**RECORD SET:**
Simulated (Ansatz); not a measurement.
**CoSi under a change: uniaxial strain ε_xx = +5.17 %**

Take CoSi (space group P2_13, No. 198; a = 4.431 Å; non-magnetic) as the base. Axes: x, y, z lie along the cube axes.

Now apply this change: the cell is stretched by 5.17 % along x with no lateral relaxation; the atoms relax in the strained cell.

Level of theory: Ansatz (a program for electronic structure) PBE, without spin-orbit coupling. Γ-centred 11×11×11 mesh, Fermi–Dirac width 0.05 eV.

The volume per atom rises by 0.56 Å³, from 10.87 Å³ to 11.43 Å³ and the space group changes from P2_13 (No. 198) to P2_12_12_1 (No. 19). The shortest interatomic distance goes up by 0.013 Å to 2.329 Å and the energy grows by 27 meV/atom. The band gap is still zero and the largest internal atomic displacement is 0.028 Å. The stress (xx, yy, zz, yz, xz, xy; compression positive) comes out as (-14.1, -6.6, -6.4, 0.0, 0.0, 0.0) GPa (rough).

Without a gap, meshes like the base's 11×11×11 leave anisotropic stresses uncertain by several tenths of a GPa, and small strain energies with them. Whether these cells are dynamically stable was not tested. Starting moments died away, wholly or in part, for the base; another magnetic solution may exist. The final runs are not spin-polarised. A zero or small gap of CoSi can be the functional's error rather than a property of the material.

**ACTION ITEM:** Return exactly the opening lines of the listing above, ending with the line that has "The volume per".

**RESPONSE:**
Simulated (Ansatz); not a measurement.
**CoSi under a change: uniaxial strain ε_xx = +5.17 %**

Take CoSi (space group P2_13, No. 198; a = 4.431 Å; non-magnetic) as the base. Axes: x, y, z lie along the cube axes.

Now apply this change: the cell is stretched by 5.17 % along x with no lateral relaxation; the atoms relax in the strained cell.

Level of theory: Ansatz (a program for electronic structure) PBE, without spin-orbit coupling. Γ-centred 11×11×11 mesh, Fermi–Dirac width 0.05 eV.

The volume per atom rises by 0.56 Å³, from 10.87 Å³ to 11.43 Å³ and the space group changes from P2_13 (No. 198) to P2_12_12_1 (No. 19). The shortest interatomic distance goes up by 0.013 Å to 2.329 Å and the energy grows by 27 meV/atom. The band gap is still zero and the largest internal atomic displacement is 0.028 Å. The stress (xx, yy, zz, yz, xz, xy; compression positive) comes out as (-14.1, -6.6, -6.4, 0.0, 0.0, 0.0) GPa (rough).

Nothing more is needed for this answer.